> **Activity**:
Repeat the entries in full. Each line must match exactly.

> **Provided data**:

------------------------------------------------

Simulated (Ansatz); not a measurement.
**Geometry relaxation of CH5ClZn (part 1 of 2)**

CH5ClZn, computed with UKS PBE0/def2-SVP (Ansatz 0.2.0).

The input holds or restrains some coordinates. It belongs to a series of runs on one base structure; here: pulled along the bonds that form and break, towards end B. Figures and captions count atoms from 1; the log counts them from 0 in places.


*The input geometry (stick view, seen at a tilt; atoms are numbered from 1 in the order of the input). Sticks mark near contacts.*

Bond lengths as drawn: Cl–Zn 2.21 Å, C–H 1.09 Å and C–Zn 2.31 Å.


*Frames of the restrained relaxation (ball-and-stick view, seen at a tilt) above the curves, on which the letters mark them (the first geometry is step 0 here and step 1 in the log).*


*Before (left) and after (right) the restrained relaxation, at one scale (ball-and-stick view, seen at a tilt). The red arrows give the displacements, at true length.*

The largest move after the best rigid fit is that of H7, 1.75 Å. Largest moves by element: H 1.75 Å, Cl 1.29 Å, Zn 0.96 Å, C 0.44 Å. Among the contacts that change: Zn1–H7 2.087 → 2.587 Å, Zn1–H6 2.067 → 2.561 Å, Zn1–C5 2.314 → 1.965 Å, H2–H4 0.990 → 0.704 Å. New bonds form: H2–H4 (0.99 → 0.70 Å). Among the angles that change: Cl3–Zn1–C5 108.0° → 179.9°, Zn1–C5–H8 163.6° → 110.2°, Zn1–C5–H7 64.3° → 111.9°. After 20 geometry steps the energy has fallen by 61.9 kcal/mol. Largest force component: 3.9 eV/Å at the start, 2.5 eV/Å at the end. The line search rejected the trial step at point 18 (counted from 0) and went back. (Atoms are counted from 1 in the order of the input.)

------------------------------------------------

> **Problem solution**:
Simulated (Ansatz); not a measurement.
**Geometry relaxation of CH5ClZn (part 1 of 2)**

CH5ClZn, computed with UKS PBE0/def2-SVP (Ansatz 0.2.0).

The input holds or restrains some coordinates. It belongs to a series of runs on one base structure; here: pulled along the bonds that form and break, towards end B. Figures and captions count atoms from 1; the log counts them from 0 in places.


*The input geometry (stick view, seen at a tilt; atoms are numbered from 1 in the order of the input). Sticks mark near contacts.*

Bond lengths as drawn: Cl–Zn 2.21 Å, C–H 1.09 Å and C–Zn 2.31 Å.


*Frames of the restrained relaxation (ball-and-stick view, seen at a tilt) above the curves, on which the letters mark them (the first geometry is step 0 here and step 1 in the log).*


*Before (left) and after (right) the restrained relaxation, at one scale (ball-and-stick view, seen at a tilt). The red arrows give the displacements, at true length.*

The largest move after the best rigid fit is that of H7, 1.75 Å. Largest moves by element: H 1.75 Å, Cl 1.29 Å, Zn 0.96 Å, C 0.44 Å. Among the contacts that change: Zn1–H7 2.087 → 2.587 Å, Zn1–H6 2.067 → 2.561 Å, Zn1–C5 2.314 → 1.965 Å, H2–H4 0.990 → 0.704 Å. New bonds form: H2–H4 (0.99 → 0.70 Å). Among the angles that change: Cl3–Zn1–C5 108.0° → 179.9°, Zn1–C5–H8 163.6° → 110.2°, Zn1–C5–H7 64.3° → 111.9°. After 20 geometry steps the energy has fallen by 61.9 kcal/mol. Largest force component: 3.9 eV/Å at the start, 2.5 eV/Å at the end. The line search rejected the trial step at point 18 (counted from 0) and went back. (Atoms are counted from 1 in the order of the input.)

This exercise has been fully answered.